● ● ●

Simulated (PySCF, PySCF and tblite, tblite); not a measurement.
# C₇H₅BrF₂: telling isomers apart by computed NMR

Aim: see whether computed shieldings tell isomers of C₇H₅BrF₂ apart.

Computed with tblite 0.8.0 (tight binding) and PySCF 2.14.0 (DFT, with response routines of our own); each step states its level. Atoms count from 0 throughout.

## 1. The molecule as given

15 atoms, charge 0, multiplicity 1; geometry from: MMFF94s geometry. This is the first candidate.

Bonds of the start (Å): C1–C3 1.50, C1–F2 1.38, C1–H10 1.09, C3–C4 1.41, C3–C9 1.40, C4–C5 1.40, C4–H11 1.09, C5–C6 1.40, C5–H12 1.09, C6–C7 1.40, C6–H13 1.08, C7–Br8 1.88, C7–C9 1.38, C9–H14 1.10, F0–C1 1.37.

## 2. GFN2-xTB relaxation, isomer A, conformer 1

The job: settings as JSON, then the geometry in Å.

● ● ●

* ACTIVITY *
Restate the data word for word, leaving nothing out.

* PROBLEM SOLUTION *
Simulated (PySCF, PySCF and tblite, tblite); not a measurement.
# C₇H₅BrF₂: telling isomers apart by computed NMR

Aim: see whether computed shieldings tell isomers of C₇H₅BrF₂ apart.

Computed with tblite 0.8.0 (tight binding) and PySCF 2.14.0 (DFT, with response routines of our own); each step states its level. Atoms count from 0 throughout.

## 1. The molecule as given

15 atoms, charge 0, multiplicity 1; geometry from: MMFF94s geometry. This is the first candidate.

Bonds of the start (Å): C1–C3 1.50, C1–F2 1.38, C1–H10 1.09, C3–C4 1.41, C3–C9 1.40, C4–C5 1.40, C4–H11 1.09, C5–C6 1.40, C5–H12 1.09, C6–C7 1.40, C6–H13 1.08, C7–Br8 1.88, C7–C9 1.38, C9–H14 1.10, F0–C1 1.37.

## 2. GFN2-xTB relaxation, isomer A, conformer 1

The job: settings as JSON, then the geometry in Å.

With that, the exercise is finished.